### REQUIREMENT
Please set down the listing exactly, from the first line to the last.

** ENTRIES PROVIDED follows **
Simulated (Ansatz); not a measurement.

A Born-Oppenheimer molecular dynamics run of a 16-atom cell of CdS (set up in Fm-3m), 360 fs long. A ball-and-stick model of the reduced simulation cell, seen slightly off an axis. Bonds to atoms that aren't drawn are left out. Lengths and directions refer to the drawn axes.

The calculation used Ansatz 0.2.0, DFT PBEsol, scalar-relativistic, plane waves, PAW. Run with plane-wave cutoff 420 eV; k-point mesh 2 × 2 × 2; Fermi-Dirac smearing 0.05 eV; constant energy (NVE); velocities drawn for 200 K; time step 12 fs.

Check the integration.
** End of ENTRIES PROVIDED **

### SOLUTION
Simulated (Ansatz); not a measurement.

A Born-Oppenheimer molecular dynamics run of a 16-atom cell of CdS (set up in Fm-3m), 360 fs long. A ball-and-stick model of the reduced simulation cell, seen slightly off an axis. Bonds to atoms that aren't drawn are left out. Lengths and directions refer to the drawn axes.

The calculation used Ansatz 0.2.0, DFT PBEsol, scalar-relativistic, plane waves, PAW. Run with plane-wave cutoff 420 eV; k-point mesh 2 × 2 × 2; Fermi-Dirac smearing 0.05 eV; constant energy (NVE); velocities drawn for 200 K; time step 12 fs.

Check the integration.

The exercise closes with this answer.